## Brief:
Please repeat the data in full, character for character.

## Information supplied:
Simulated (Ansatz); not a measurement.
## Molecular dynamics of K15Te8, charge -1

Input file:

## Exercise solution:
Simulated (Ansatz); not a measurement.
## Molecular dynamics of K15Te8, charge -1

Input file:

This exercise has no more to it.